STUDY MATERIAL:
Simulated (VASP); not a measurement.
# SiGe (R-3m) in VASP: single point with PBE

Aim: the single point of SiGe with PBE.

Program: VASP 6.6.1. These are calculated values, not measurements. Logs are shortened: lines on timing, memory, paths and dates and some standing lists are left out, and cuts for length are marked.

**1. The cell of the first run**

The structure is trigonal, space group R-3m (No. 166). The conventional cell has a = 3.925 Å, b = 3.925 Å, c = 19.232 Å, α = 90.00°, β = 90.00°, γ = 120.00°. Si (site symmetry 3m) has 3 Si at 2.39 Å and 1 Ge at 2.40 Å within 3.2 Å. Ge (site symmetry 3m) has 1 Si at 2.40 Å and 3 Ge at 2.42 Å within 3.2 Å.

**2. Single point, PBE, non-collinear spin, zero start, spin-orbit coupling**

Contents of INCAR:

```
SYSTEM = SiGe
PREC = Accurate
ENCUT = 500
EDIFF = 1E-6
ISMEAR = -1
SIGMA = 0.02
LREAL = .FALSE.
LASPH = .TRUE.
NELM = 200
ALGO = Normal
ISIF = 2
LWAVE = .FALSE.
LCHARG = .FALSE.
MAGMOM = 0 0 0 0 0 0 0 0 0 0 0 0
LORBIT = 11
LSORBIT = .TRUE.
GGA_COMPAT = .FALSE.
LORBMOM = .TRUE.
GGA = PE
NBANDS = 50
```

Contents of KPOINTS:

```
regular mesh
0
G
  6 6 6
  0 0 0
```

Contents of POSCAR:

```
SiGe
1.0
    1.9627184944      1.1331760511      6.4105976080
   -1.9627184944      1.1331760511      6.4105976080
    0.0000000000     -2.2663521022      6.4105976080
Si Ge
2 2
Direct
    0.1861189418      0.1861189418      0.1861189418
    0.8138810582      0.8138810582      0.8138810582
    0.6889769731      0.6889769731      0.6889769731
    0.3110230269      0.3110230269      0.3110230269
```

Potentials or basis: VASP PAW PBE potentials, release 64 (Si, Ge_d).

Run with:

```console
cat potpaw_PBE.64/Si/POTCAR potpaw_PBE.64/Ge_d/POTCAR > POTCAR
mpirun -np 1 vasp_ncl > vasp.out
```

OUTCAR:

WORK ORDER: Starting from the top of the records and ending at the line that contains "the first run**", repeat each line exactly and return only those lines.

EXERCISE OUTPUT:
Simulated (VASP); not a measurement.
# SiGe (R-3m) in VASP: single point with PBE

Aim: the single point of SiGe with PBE.

Program: VASP 6.6.1. These are calculated values, not measurements. Logs are shortened: lines on timing, memory, paths and dates and some standing lists are left out, and cuts for length are marked.

**1. The cell of the first run**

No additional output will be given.